#### Supplied data

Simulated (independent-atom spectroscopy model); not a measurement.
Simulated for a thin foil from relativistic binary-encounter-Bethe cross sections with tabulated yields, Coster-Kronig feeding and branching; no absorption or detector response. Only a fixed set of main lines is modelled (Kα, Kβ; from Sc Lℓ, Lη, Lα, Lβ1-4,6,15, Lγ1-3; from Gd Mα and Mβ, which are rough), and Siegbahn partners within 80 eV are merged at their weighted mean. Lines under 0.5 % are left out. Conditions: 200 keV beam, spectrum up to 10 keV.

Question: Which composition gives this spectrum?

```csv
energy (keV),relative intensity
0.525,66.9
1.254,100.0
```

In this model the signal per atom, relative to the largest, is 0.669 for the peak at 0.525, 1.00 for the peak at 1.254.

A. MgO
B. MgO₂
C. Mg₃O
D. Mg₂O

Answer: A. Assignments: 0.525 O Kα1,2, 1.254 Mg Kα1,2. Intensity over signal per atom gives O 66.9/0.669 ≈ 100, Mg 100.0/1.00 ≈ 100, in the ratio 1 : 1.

########

> [Brief]
Keep every word the same and copy out all of the entries.

> [Task solution]
Simulated (independent-atom spectroscopy model); not a measurement.
Simulated for a thin foil from relativistic binary-encounter-Bethe cross sections with tabulated yields, Coster-Kronig feeding and branching; no absorption or detector response. Only a fixed set of main lines is modelled (Kα, Kβ; from Sc Lℓ, Lη, Lα, Lβ1-4,6,15, Lγ1-3; from Gd Mα and Mβ, which are rough), and Siegbahn partners within 80 eV are merged at their weighted mean. Lines under 0.5 % are left out. Conditions: 200 keV beam, spectrum up to 10 keV.

Question: Which composition gives this spectrum?

```csv
energy (keV),relative intensity
0.525,66.9
1.254,100.0
```

In this model the signal per atom, relative to the largest, is 0.669 for the peak at 0.525, 1.00 for the peak at 1.254.

A. MgO
B. MgO₂
C. Mg₃O
D. Mg₂O

Answer: A. Assignments: 0.525 O Kα1,2, 1.254 Mg Kα1,2. Intensity over signal per atom gives O 66.9/0.669 ≈ 100, Mg 100.0/1.00 ≈ 100, in the ratio 1 : 1.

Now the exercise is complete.